Entries provided:
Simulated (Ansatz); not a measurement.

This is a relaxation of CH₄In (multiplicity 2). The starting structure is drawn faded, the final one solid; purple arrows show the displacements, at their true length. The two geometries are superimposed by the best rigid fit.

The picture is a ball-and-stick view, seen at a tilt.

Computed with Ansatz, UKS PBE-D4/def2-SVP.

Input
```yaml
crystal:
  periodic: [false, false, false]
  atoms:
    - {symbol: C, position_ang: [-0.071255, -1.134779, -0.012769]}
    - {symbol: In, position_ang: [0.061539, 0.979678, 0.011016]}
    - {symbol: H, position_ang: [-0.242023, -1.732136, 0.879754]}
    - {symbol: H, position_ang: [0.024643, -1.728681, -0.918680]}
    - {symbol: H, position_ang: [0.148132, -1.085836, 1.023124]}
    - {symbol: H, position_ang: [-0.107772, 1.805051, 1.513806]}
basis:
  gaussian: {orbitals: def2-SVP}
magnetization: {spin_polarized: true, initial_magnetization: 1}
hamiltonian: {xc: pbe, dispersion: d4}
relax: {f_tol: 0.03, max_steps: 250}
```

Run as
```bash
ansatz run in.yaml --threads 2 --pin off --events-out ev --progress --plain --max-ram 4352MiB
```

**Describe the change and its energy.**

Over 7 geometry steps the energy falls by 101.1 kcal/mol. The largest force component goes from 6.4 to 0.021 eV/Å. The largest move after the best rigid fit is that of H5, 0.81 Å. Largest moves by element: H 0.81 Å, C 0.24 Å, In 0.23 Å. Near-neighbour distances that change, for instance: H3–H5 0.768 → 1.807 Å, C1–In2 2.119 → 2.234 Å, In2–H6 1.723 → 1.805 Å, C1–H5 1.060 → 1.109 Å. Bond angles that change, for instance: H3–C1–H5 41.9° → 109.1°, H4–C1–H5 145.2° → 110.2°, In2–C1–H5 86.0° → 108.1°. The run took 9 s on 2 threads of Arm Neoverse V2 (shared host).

Work item: Transcribe the lines above between the line holding "The picture is" and the line holding "and its energy.**", inclusive, exactly as they stand and with nothing added.

Task response:
The picture is a ball-and-stick view, seen at a tilt.

Computed with Ansatz, UKS PBE-D4/def2-SVP.

Input
```yaml
crystal:
  periodic: [false, false, false]
  atoms:
    - {symbol: C, position_ang: [-0.071255, -1.134779, -0.012769]}
    - {symbol: In, position_ang: [0.061539, 0.979678, 0.011016]}
    - {symbol: H, position_ang: [-0.242023, -1.732136, 0.879754]}
    - {symbol: H, position_ang: [0.024643, -1.728681, -0.918680]}
    - {symbol: H, position_ang: [0.148132, -1.085836, 1.023124]}
    - {symbol: H, position_ang: [-0.107772, 1.805051, 1.513806]}
basis:
  gaussian: {orbitals: def2-SVP}
magnetization: {spin_polarized: true, initial_magnetization: 1}
hamiltonian: {xc: pbe, dispersion: d4}
relax: {f_tol: 0.03, max_steps: 250}
```

Run as
```bash
ansatz run in.yaml --threads 2 --pin off --events-out ev --progress --plain --max-ram 4352MiB
```

**Describe the change and its energy.**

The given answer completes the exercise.